______________________________

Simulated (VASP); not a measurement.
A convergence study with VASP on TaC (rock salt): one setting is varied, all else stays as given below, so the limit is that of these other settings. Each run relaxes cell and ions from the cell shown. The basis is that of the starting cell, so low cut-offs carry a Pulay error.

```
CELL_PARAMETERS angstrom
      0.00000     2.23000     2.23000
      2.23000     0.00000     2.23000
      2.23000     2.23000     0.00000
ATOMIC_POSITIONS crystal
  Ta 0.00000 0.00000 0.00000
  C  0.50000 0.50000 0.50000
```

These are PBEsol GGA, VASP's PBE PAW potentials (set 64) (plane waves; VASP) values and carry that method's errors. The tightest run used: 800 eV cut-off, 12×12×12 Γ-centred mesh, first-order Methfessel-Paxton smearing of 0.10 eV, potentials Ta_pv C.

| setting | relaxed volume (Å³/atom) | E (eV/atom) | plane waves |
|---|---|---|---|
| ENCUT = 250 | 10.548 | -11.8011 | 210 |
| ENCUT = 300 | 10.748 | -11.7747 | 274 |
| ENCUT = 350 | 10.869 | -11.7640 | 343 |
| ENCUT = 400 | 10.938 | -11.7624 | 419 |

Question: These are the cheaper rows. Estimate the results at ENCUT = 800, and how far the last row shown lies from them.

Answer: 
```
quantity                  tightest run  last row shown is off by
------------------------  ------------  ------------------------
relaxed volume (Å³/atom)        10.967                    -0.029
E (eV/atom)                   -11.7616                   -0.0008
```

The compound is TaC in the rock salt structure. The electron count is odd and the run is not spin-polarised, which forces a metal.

______________________________

* **Activity**
Reproduce, exactly and without additions, the run of lines from the start of the listing above to the line bearing "These are PBEsol", inclusive.

* **Written solution**
Simulated (VASP); not a measurement.
A convergence study with VASP on TaC (rock salt): one setting is varied, all else stays as given below, so the limit is that of these other settings. Each run relaxes cell and ions from the cell shown. The basis is that of the starting cell, so low cut-offs carry a Pulay error.

```
CELL_PARAMETERS angstrom
      0.00000     2.23000     2.23000
      2.23000     0.00000     2.23000
      2.23000     2.23000     0.00000
ATOMIC_POSITIONS crystal
  Ta 0.00000 0.00000 0.00000
  C  0.50000 0.50000 0.50000
```

These are PBEsol GGA, VASP's PBE PAW potentials (set 64) (plane waves; VASP) values and carry that method's errors. The tightest run used: 800 eV cut-off, 12×12×12 Γ-centred mesh, first-order Methfessel-Paxton smearing of 0.10 eV, potentials Ta_pv C.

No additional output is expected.